#### [Work order]
Exactly retype the lines of the material from its first line to the line with "The species is", including both.

[[ Material shown, beginning ]]
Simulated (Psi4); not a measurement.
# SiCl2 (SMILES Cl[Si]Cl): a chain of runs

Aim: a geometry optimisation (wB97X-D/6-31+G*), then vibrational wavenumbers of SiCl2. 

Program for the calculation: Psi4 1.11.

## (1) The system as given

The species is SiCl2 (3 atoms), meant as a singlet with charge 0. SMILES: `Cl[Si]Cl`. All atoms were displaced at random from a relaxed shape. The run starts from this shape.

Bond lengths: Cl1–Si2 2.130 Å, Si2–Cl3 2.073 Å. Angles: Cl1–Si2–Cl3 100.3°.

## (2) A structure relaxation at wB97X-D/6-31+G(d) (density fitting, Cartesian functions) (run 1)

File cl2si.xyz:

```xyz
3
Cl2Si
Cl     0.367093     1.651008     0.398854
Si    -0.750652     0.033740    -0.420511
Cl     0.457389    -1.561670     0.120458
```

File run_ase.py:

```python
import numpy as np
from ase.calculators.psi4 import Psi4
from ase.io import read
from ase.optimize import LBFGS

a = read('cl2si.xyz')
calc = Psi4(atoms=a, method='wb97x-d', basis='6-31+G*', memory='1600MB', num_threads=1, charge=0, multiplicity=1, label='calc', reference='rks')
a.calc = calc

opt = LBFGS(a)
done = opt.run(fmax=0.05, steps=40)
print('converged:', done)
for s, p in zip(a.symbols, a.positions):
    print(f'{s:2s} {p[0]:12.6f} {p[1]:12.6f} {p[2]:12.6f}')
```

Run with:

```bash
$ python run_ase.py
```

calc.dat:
[[ Material shown, end ]]

#### [Response]
Simulated (Psi4); not a measurement.
# SiCl2 (SMILES Cl[Si]Cl): a chain of runs

Aim: a geometry optimisation (wB97X-D/6-31+G*), then vibrational wavenumbers of SiCl2. 

Program for the calculation: Psi4 1.11.

## (1) The system as given

The species is SiCl2 (3 atoms), meant as a singlet with charge 0. SMILES: `Cl[Si]Cl`. All atoms were displaced at random from a relaxed shape. The run starts from this shape.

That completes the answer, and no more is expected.